== REQUIRED ACTION ==
Please output exactly the lines of the material from the first through the line containing "The cheap functional", and nothing more.

== DATASET EXTRACT ==
⟨

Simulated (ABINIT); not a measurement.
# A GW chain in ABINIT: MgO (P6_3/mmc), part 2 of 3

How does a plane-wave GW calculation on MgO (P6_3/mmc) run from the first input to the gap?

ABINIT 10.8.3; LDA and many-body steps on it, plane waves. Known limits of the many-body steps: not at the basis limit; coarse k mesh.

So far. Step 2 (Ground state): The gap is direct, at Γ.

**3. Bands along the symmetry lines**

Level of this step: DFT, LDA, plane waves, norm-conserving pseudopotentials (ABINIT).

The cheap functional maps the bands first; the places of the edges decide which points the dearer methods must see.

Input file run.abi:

⟩

== ANSWER SPACE ==
Simulated (ABINIT); not a measurement.
# A GW chain in ABINIT: MgO (P6_3/mmc), part 2 of 3

How does a plane-wave GW calculation on MgO (P6_3/mmc) run from the first input to the gap?

ABINIT 10.8.3; LDA and many-body steps on it, plane waves. Known limits of the many-body steps: not at the basis limit; coarse k mesh.

So far. Step 2 (Ground state): The gap is direct, at Γ.

**3. Bands along the symmetry lines**

Level of this step: DFT, LDA, plane waves, norm-conserving pseudopotentials (ABINIT).

The cheap functional maps the bands first; the places of the edges decide which points the dearer methods must see.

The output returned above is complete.